ASSIGNMENT> Copy each line of the data exactly. Leave nothing out.

PROVIDED MATERIAL>
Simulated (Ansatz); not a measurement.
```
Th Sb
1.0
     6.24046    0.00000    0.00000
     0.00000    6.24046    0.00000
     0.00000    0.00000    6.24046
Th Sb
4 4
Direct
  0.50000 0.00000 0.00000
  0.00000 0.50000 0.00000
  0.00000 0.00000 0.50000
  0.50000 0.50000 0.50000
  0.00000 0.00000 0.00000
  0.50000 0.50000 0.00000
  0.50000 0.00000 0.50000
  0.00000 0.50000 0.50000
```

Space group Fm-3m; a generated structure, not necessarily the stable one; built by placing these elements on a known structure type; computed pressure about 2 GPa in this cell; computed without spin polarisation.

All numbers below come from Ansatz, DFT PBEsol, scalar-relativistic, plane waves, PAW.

WORKED SOLUTION>
Simulated (Ansatz); not a measurement.
```
Th Sb
1.0
     6.24046    0.00000    0.00000
     0.00000    6.24046    0.00000
     0.00000    0.00000    6.24046
Th Sb
4 4
Direct
  0.50000 0.00000 0.00000
  0.00000 0.50000 0.00000
  0.00000 0.00000 0.50000
  0.50000 0.50000 0.50000
  0.00000 0.00000 0.00000
  0.50000 0.50000 0.00000
  0.50000 0.00000 0.50000
  0.00000 0.50000 0.50000
```

Space group Fm-3m; a generated structure, not necessarily the stable one; built by placing these elements on a known structure type; computed pressure about 2 GPa in this cell; computed without spin polarisation.

All numbers below come from Ansatz, DFT PBEsol, scalar-relativistic, plane waves, PAW.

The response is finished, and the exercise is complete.